### Brief
Copy the records below word for word. Stop after the line that contains "How polar is".

### The data
================================

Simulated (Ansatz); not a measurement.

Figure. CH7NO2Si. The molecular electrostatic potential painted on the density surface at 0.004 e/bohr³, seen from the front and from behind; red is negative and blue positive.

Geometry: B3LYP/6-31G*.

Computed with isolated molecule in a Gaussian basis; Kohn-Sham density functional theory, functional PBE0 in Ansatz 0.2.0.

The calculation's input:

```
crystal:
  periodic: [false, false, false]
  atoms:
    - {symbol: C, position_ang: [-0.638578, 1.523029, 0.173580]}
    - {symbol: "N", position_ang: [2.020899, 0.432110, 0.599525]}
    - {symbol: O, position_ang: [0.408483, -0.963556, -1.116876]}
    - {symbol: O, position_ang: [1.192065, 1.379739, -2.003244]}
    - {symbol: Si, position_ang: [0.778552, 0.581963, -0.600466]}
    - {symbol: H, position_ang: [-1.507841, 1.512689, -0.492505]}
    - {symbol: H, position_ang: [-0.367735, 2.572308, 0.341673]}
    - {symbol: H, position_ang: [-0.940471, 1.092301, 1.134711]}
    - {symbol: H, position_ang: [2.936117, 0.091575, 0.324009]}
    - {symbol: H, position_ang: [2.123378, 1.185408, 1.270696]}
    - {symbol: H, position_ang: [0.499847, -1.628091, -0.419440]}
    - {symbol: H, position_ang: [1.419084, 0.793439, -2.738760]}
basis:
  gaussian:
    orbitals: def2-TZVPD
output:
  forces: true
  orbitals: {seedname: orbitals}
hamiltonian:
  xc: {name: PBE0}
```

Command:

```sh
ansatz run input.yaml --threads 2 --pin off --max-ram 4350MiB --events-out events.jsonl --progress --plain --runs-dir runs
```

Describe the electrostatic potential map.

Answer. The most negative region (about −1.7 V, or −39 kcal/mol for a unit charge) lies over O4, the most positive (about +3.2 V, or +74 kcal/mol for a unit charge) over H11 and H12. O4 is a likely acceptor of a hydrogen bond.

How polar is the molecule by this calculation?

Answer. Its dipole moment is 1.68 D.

================================

### Answer area
Simulated (Ansatz); not a measurement.

Figure. CH7NO2Si. The molecular electrostatic potential painted on the density surface at 0.004 e/bohr³, seen from the front and from behind; red is negative and blue positive.

Geometry: B3LYP/6-31G*.

Computed with isolated molecule in a Gaussian basis; Kohn-Sham density functional theory, functional PBE0 in Ansatz 0.2.0.

The calculation's input:

```
crystal:
  periodic: [false, false, false]
  atoms:
    - {symbol: C, position_ang: [-0.638578, 1.523029, 0.173580]}
    - {symbol: "N", position_ang: [2.020899, 0.432110, 0.599525]}
    - {symbol: O, position_ang: [0.408483, -0.963556, -1.116876]}
    - {symbol: O, position_ang: [1.192065, 1.379739, -2.003244]}
    - {symbol: Si, position_ang: [0.778552, 0.581963, -0.600466]}
    - {symbol: H, position_ang: [-1.507841, 1.512689, -0.492505]}
    - {symbol: H, position_ang: [-0.367735, 2.572308, 0.341673]}
    - {symbol: H, position_ang: [-0.940471, 1.092301, 1.134711]}
    - {symbol: H, position_ang: [2.936117, 0.091575, 0.324009]}
    - {symbol: H, position_ang: [2.123378, 1.185408, 1.270696]}
    - {symbol: H, position_ang: [0.499847, -1.628091, -0.419440]}
    - {symbol: H, position_ang: [1.419084, 0.793439, -2.738760]}
basis:
  gaussian:
    orbitals: def2-TZVPD
output:
  forces: true
  orbitals: {seedname: orbitals}
hamiltonian:
  xc: {name: PBE0}
```

Command:

```sh
ansatz run input.yaml --threads 2 --pin off --max-ram 4350MiB --events-out events.jsonl --progress --plain --runs-dir runs
```

Describe the electrostatic potential map.

Answer. The most negative region (about −1.7 V, or −39 kcal/mol for a unit charge) lies over O4, the most positive (about +3.2 V, or +74 kcal/mol for a unit charge) over H11 and H12. O4 is a likely acceptor of a hydrogen bond.

How polar is the molecule by this calculation?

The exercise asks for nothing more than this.